Task item »
Write out the records again, exactly. Nothing may be dropped.

Extracted material »
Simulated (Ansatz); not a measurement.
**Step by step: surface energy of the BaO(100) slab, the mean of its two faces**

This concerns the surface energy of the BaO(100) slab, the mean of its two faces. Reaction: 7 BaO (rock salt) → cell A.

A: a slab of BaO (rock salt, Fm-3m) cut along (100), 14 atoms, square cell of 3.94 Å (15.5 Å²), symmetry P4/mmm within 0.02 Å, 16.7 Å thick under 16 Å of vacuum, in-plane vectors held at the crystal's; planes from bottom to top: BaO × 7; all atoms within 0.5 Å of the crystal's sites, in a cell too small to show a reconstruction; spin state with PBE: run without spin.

Task output »
Simulated (Ansatz); not a measurement.
**Step by step: surface energy of the BaO(100) slab, the mean of its two faces**

This concerns the surface energy of the BaO(100) slab, the mean of its two faces. Reaction: 7 BaO (rock salt) → cell A.

A: a slab of BaO (rock salt, Fm-3m) cut along (100), 14 atoms, square cell of 3.94 Å (15.5 Å²), symmetry P4/mmm within 0.02 Å, 16.7 Å thick under 16 Å of vacuum, in-plane vectors held at the crystal's; planes from bottom to top: BaO × 7; all atoms within 0.5 Å of the crystal's sites, in a cell too small to show a reconstruction; spin state with PBE: run without spin.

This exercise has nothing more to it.